WORK TASK –
Go to the line in the entries below that holds "This is the" and repeat exactly from there through the line that holds "All numbers below", inclusive.

[GIVEN DATA Boundary: Start]

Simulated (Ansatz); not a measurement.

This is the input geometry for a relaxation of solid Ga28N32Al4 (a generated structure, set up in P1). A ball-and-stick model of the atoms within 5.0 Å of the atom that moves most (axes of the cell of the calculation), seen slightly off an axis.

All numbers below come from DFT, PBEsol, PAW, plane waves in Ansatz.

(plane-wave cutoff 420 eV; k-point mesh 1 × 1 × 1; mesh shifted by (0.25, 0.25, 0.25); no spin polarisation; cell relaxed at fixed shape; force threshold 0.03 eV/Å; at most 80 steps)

[GIVEN DATA Boundary: End]

ANSWER BOX –
This is the input geometry for a relaxation of solid Ga28N32Al4 (a generated structure, set up in P1). A ball-and-stick model of the atoms within 5.0 Å of the atom that moves most (axes of the cell of the calculation), seen slightly off an axis.

All numbers below come from DFT, PBEsol, PAW, plane waves in Ansatz.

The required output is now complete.